**Assigned task:** Reproduce each of the following records without any deviation.

**Source information:**
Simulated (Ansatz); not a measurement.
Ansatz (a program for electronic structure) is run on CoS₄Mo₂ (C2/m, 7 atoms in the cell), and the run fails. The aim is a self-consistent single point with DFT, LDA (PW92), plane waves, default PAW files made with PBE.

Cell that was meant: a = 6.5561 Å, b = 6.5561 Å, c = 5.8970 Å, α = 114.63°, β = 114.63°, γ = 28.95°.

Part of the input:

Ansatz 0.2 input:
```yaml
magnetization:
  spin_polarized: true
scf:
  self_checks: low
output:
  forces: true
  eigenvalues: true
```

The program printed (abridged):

**Result:**
Simulated (Ansatz); not a measurement.
Ansatz (a program for electronic structure) is run on CoS₄Mo₂ (C2/m, 7 atoms in the cell), and the run fails. The aim is a self-consistent single point with DFT, LDA (PW92), plane waves, default PAW files made with PBE.

Cell that was meant: a = 6.5561 Å, b = 6.5561 Å, c = 5.8970 Å, α = 114.63°, β = 114.63°, γ = 28.95°.

Part of the input:

Ansatz 0.2 input:
```yaml
magnetization:
  spin_polarized: true
scf:
  self_checks: low
output:
  forces: true
  eigenvalues: true
```

The program printed (abridged):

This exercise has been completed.